> _Task item_: Go through the entries and copy each one exactly. Leave none out.

> _Extracted material_:
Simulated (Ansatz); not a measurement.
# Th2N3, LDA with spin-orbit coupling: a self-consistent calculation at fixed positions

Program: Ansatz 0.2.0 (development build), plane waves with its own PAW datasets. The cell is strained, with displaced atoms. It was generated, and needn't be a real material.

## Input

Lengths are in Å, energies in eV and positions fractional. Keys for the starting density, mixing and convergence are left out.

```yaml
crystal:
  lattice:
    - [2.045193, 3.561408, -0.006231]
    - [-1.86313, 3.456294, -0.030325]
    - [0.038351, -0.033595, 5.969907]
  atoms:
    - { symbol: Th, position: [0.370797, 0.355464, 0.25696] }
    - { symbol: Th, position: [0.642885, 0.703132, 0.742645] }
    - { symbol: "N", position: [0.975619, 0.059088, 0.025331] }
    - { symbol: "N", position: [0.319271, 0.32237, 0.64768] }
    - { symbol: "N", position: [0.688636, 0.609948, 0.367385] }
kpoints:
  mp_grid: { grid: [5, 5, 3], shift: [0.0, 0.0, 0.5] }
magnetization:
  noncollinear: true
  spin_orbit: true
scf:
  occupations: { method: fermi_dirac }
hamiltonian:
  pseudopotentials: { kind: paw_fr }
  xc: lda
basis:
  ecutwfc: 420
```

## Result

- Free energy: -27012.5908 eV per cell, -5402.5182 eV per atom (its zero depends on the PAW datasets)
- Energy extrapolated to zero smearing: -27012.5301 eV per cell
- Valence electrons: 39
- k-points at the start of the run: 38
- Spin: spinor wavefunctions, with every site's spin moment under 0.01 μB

> _Task solution_:
Simulated (Ansatz); not a measurement.
# Th2N3, LDA with spin-orbit coupling: a self-consistent calculation at fixed positions

Program: Ansatz 0.2.0 (development build), plane waves with its own PAW datasets. The cell is strained, with displaced atoms. It was generated, and needn't be a real material.

## Input

Lengths are in Å, energies in eV and positions fractional. Keys for the starting density, mixing and convergence are left out.

```yaml
crystal:
  lattice:
    - [2.045193, 3.561408, -0.006231]
    - [-1.86313, 3.456294, -0.030325]
    - [0.038351, -0.033595, 5.969907]
  atoms:
    - { symbol: Th, position: [0.370797, 0.355464, 0.25696] }
    - { symbol: Th, position: [0.642885, 0.703132, 0.742645] }
    - { symbol: "N", position: [0.975619, 0.059088, 0.025331] }
    - { symbol: "N", position: [0.319271, 0.32237, 0.64768] }
    - { symbol: "N", position: [0.688636, 0.609948, 0.367385] }
kpoints:
  mp_grid: { grid: [5, 5, 3], shift: [0.0, 0.0, 0.5] }
magnetization:
  noncollinear: true
  spin_orbit: true
scf:
  occupations: { method: fermi_dirac }
hamiltonian:
  pseudopotentials: { kind: paw_fr }
  xc: lda
basis:
  ecutwfc: 420
```

## Result

- Free energy: -27012.5908 eV per cell, -5402.5182 eV per atom (its zero depends on the PAW datasets)
- Energy extrapolated to zero smearing: -27012.5301 eV per cell
- Valence electrons: 39
- k-points at the start of the run: 38
- Spin: spinor wavefunctions, with every site's spin moment under 0.01 μB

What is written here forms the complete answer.